**WORK REQUEST:** Give again, word for word, each line from the top of the listing through the line that holds "What do the curves and the structures tell?".

********************
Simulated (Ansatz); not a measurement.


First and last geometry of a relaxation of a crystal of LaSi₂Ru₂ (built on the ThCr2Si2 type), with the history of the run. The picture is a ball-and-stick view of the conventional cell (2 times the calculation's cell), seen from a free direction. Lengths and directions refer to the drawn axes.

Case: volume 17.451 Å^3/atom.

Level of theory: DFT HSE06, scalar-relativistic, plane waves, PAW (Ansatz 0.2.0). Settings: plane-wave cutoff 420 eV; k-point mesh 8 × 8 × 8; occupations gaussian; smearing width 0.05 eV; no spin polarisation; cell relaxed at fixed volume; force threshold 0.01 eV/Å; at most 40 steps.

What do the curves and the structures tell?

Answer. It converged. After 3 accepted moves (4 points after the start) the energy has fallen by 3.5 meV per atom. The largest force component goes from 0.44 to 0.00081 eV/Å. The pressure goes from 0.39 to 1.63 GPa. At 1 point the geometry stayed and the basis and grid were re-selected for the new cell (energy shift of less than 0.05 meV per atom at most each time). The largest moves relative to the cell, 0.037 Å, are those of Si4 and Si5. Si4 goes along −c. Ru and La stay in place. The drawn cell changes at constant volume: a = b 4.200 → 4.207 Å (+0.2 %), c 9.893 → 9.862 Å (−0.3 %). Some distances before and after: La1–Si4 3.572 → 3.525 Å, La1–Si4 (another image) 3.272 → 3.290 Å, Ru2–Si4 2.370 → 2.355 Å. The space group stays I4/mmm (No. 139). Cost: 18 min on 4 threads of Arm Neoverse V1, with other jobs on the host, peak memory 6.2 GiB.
********************

**TASK RESULT:**
Simulated (Ansatz); not a measurement.


First and last geometry of a relaxation of a crystal of LaSi₂Ru₂ (built on the ThCr2Si2 type), with the history of the run. The picture is a ball-and-stick view of the conventional cell (2 times the calculation's cell), seen from a free direction. Lengths and directions refer to the drawn axes.

Case: volume 17.451 Å^3/atom.

Level of theory: DFT HSE06, scalar-relativistic, plane waves, PAW (Ansatz 0.2.0). Settings: plane-wave cutoff 420 eV; k-point mesh 8 × 8 × 8; occupations gaussian; smearing width 0.05 eV; no spin polarisation; cell relaxed at fixed volume; force threshold 0.01 eV/Å; at most 40 steps.

What do the curves and the structures tell?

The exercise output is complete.